++++ EXTRACTED DATA

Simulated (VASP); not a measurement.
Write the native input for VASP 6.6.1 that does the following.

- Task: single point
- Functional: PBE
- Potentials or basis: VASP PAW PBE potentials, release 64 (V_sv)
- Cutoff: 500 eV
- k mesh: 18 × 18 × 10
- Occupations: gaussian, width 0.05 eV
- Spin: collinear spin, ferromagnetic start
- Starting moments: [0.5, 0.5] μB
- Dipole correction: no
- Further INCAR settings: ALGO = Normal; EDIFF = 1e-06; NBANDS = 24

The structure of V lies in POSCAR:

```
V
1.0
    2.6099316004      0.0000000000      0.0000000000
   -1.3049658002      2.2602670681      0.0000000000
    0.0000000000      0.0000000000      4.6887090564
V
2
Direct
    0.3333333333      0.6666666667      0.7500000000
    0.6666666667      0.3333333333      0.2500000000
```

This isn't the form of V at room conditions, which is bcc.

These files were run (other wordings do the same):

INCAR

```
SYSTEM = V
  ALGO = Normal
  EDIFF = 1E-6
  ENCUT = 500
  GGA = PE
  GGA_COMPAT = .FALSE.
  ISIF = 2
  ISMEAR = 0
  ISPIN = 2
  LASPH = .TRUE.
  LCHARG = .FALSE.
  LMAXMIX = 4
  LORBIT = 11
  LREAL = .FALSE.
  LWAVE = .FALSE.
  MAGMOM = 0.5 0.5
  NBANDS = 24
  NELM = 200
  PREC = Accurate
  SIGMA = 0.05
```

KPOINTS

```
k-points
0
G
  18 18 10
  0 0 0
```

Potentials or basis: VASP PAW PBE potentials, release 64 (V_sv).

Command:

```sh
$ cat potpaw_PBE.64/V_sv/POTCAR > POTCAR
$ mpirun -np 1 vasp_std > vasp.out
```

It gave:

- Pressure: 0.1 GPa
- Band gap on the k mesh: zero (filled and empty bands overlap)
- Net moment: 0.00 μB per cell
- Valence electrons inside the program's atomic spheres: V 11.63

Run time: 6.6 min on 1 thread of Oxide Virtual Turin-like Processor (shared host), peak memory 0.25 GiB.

++++++++

- [ASSIGNED TASK]:
In the listing above, find the line containing "These files were" and the line containing "- Valence electrons", then retype both and every line between them exactly, with nothing else.

- [WORKED SOLUTION]:
These files were run (other wordings do the same):

INCAR

```
SYSTEM = V
  ALGO = Normal
  EDIFF = 1E-6
  ENCUT = 500
  GGA = PE
  GGA_COMPAT = .FALSE.
  ISIF = 2
  ISMEAR = 0
  ISPIN = 2
  LASPH = .TRUE.
  LCHARG = .FALSE.
  LMAXMIX = 4
  LORBIT = 11
  LREAL = .FALSE.
  LWAVE = .FALSE.
  MAGMOM = 0.5 0.5
  NBANDS = 24
  NELM = 200
  PREC = Accurate
  SIGMA = 0.05
```

KPOINTS

```
k-points
0
G
  18 18 10
  0 0 0
```

Potentials or basis: VASP PAW PBE potentials, release 64 (V_sv).

Command:

```sh
$ cat potpaw_PBE.64/V_sv/POTCAR > POTCAR
$ mpirun -np 1 vasp_std > vasp.out
```

It gave:

- Pressure: 0.1 GPa
- Band gap on the k mesh: zero (filled and empty bands overlap)
- Net moment: 0.00 μB per cell
- Valence electrons inside the program's atomic spheres: V 11.63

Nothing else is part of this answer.